▸ **ACTION ITEM**
Only one stretch of the data below is wanted: the lines from the one with "Plane waves to" through the one with "Each variant moves", repeated exactly.

· · ·

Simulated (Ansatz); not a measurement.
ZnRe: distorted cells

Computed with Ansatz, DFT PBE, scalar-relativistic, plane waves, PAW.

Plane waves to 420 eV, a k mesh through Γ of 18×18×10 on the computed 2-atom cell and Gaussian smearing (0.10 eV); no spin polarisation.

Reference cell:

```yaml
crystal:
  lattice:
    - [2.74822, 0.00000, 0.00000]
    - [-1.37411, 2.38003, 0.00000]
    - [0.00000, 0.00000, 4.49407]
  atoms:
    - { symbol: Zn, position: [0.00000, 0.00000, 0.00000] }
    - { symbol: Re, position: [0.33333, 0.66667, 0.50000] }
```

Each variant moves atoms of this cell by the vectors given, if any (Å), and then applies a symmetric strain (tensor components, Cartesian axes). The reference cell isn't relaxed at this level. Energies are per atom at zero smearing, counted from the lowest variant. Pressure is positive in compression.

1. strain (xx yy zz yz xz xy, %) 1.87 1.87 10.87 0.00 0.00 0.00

· · ·

▸ **TASK RESULT**
Plane waves to 420 eV, a k mesh through Γ of 18×18×10 on the computed 2-atom cell and Gaussian smearing (0.10 eV); no spin polarisation.

Reference cell:

```yaml
crystal:
  lattice:
    - [2.74822, 0.00000, 0.00000]
    - [-1.37411, 2.38003, 0.00000]
    - [0.00000, 0.00000, 4.49407]
  atoms:
    - { symbol: Zn, position: [0.00000, 0.00000, 0.00000] }
    - { symbol: Re, position: [0.33333, 0.66667, 0.50000] }
```

Each variant moves atoms of this cell by the vectors given, if any (Å), and then applies a symmetric strain (tensor components, Cartesian axes). The reference cell isn't relaxed at this level. Energies are per atom at zero smearing, counted from the lowest variant. Pressure is positive in compression.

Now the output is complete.